TASK ITEM:
What is needed here is an exact transcription of all the entries.

----------
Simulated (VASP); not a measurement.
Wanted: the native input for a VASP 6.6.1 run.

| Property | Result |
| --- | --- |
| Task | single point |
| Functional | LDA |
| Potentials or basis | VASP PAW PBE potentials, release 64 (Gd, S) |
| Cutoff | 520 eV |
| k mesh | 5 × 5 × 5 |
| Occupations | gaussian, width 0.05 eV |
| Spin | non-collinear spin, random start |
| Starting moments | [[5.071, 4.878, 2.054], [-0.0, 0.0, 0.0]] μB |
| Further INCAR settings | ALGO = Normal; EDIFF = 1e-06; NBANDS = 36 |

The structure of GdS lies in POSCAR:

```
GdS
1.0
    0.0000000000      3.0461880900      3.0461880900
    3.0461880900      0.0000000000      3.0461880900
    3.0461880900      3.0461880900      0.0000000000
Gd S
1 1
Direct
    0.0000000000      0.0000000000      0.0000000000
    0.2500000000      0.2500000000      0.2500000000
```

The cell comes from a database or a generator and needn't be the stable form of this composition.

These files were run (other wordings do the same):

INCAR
----------

RESPONSE AREA:
Simulated (VASP); not a measurement.
Wanted: the native input for a VASP 6.6.1 run.

| Property | Result |
| --- | --- |
| Task | single point |
| Functional | LDA |
| Potentials or basis | VASP PAW PBE potentials, release 64 (Gd, S) |
| Cutoff | 520 eV |
| k mesh | 5 × 5 × 5 |
| Occupations | gaussian, width 0.05 eV |
| Spin | non-collinear spin, random start |
| Starting moments | [[5.071, 4.878, 2.054], [-0.0, 0.0, 0.0]] μB |
| Further INCAR settings | ALGO = Normal; EDIFF = 1e-06; NBANDS = 36 |

The structure of GdS lies in POSCAR:

```
GdS
1.0
    0.0000000000      3.0461880900      3.0461880900
    3.0461880900      0.0000000000      3.0461880900
    3.0461880900      3.0461880900      0.0000000000
Gd S
1 1
Direct
    0.0000000000      0.0000000000      0.0000000000
    0.2500000000      0.2500000000      0.2500000000
```

The cell comes from a database or a generator and needn't be the stable form of this composition.

These files were run (other wordings do the same):

INCAR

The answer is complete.